**Work item:** Would you transcribe the data word for word?

**Excerpted records:**

◇ ◇ ◇ ◇

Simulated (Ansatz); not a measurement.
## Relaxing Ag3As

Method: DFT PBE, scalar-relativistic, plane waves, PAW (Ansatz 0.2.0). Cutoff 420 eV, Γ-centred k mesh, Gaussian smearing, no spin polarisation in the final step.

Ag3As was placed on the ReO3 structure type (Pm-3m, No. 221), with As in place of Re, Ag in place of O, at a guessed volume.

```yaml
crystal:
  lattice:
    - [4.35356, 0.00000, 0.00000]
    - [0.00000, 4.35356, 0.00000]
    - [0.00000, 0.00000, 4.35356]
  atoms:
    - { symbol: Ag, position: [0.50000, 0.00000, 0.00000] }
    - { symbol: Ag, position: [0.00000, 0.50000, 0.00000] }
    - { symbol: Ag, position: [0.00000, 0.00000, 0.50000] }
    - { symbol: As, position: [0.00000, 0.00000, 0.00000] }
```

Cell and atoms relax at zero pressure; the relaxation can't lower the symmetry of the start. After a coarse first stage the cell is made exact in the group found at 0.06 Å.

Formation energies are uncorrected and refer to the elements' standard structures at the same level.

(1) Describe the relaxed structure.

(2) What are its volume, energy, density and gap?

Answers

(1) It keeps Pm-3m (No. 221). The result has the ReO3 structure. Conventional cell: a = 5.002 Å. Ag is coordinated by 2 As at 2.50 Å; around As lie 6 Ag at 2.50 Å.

◇ ◇ ◇ ◇

**Written solution:**
Simulated (Ansatz); not a measurement.
## Relaxing Ag3As

Method: DFT PBE, scalar-relativistic, plane waves, PAW (Ansatz 0.2.0). Cutoff 420 eV, Γ-centred k mesh, Gaussian smearing, no spin polarisation in the final step.

Ag3As was placed on the ReO3 structure type (Pm-3m, No. 221), with As in place of Re, Ag in place of O, at a guessed volume.

```yaml
crystal:
  lattice:
    - [4.35356, 0.00000, 0.00000]
    - [0.00000, 4.35356, 0.00000]
    - [0.00000, 0.00000, 4.35356]
  atoms:
    - { symbol: Ag, position: [0.50000, 0.00000, 0.00000] }
    - { symbol: Ag, position: [0.00000, 0.50000, 0.00000] }
    - { symbol: Ag, position: [0.00000, 0.00000, 0.50000] }
    - { symbol: As, position: [0.00000, 0.00000, 0.00000] }
```

Cell and atoms relax at zero pressure; the relaxation can't lower the symmetry of the start. After a coarse first stage the cell is made exact in the group found at 0.06 Å.

Formation energies are uncorrected and refer to the elements' standard structures at the same level.

(1) Describe the relaxed structure.

(2) What are its volume, energy, density and gap?

Answers

(1) It keeps Pm-3m (No. 221). The result has the ReO3 structure. Conventional cell: a = 5.002 Å. Ag is coordinated by 2 As at 2.50 Å; around As lie 6 Ag at 2.50 Å.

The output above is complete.